§ Dataset entries
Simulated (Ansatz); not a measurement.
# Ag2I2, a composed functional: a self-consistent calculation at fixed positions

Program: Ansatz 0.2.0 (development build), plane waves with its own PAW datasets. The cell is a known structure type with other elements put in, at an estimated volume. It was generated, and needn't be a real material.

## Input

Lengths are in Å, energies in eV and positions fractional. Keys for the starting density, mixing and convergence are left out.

§ Assignment
Each line of the data is to be retyped exactly.

§ Exercise response
Simulated (Ansatz); not a measurement.
# Ag2I2, a composed functional: a self-consistent calculation at fixed positions

Program: Ansatz 0.2.0 (development build), plane waves with its own PAW datasets. The cell is a known structure type with other elements put in, at an estimated volume. It was generated, and needn't be a real material.

## Input

Lengths are in Å, energies in eV and positions fractional. Keys for the starting density, mixing and convergence are left out.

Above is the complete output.